_Records provided_
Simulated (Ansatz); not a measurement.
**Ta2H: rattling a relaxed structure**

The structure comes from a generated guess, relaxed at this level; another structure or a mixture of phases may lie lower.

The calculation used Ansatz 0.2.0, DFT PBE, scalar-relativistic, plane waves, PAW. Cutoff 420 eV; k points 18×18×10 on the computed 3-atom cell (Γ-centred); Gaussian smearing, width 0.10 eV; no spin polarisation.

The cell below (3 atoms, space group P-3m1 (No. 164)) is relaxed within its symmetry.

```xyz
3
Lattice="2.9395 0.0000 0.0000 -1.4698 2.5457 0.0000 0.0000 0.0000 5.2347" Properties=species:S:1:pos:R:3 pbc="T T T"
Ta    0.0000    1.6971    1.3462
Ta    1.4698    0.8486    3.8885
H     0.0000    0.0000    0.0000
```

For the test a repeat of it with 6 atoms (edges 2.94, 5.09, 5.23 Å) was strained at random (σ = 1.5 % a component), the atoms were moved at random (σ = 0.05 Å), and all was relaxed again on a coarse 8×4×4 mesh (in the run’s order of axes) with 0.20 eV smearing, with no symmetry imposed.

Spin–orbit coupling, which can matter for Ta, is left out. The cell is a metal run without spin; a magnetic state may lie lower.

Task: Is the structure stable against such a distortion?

_Exercise_
Copy out every entry, keeping each line exactly as it is.

_Exercise result_
Simulated (Ansatz); not a measurement.
**Ta2H: rattling a relaxed structure**

The structure comes from a generated guess, relaxed at this level; another structure or a mixture of phases may lie lower.

The calculation used Ansatz 0.2.0, DFT PBE, scalar-relativistic, plane waves, PAW. Cutoff 420 eV; k points 18×18×10 on the computed 3-atom cell (Γ-centred); Gaussian smearing, width 0.10 eV; no spin polarisation.

The cell below (3 atoms, space group P-3m1 (No. 164)) is relaxed within its symmetry.

```xyz
3
Lattice="2.9395 0.0000 0.0000 -1.4698 2.5457 0.0000 0.0000 0.0000 5.2347" Properties=species:S:1:pos:R:3 pbc="T T T"
Ta    0.0000    1.6971    1.3462
Ta    1.4698    0.8486    3.8885
H     0.0000    0.0000    0.0000
```

For the test a repeat of it with 6 atoms (edges 2.94, 5.09, 5.23 Å) was strained at random (σ = 1.5 % a component), the atoms were moved at random (σ = 0.05 Å), and all was relaxed again on a coarse 8×4×4 mesh (in the run’s order of axes) with 0.20 eV smearing, with no symmetry imposed.

Spin–orbit coupling, which can matter for Ta, is left out. The cell is a metal run without spin; a magnetic state may lie lower.

Task: Is the structure stable against such a distortion?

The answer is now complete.